STUDY MATERIAL -
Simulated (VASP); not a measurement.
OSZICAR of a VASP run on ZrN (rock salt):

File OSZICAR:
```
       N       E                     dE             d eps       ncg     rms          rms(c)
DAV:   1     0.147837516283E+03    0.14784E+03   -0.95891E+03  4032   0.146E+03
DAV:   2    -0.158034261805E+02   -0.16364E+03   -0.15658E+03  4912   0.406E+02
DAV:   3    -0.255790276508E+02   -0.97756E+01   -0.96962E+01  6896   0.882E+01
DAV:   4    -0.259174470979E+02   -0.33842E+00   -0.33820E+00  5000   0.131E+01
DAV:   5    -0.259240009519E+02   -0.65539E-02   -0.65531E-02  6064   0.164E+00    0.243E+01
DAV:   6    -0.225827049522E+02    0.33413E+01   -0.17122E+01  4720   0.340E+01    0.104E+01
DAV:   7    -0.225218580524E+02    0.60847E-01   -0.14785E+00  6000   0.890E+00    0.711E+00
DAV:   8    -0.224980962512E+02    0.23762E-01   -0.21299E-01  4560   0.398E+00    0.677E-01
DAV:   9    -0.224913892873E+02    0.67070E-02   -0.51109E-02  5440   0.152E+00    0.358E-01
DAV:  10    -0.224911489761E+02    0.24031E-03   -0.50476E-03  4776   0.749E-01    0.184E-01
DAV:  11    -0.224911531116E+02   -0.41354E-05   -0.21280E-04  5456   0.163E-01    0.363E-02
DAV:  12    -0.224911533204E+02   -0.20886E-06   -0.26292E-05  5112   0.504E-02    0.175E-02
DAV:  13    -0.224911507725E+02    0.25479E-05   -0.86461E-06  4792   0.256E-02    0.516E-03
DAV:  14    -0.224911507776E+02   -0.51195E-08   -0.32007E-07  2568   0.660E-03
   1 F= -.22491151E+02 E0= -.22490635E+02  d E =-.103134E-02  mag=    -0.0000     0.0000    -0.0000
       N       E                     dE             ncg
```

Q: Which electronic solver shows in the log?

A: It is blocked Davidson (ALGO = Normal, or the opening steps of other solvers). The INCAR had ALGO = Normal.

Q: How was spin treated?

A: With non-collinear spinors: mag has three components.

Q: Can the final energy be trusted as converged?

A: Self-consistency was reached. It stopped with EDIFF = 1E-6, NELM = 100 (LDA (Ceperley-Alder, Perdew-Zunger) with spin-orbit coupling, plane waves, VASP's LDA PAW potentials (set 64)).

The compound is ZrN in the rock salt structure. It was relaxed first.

WORK REQUEST - Would you please copy, word for word, everything above from the line containing "A: With non-collinear" down to the line containing "A: Self-consistency was", those two lines included?

TASK RESULT -
A: With non-collinear spinors: mag has three components.

Q: Can the final energy be trusted as converged?

A: Self-consistency was reached. It stopped with EDIFF = 1E-6, NELM = 100 (LDA (Ceperley-Alder, Perdew-Zunger) with spin-orbit coupling, plane waves, VASP's LDA PAW potentials (set 64)).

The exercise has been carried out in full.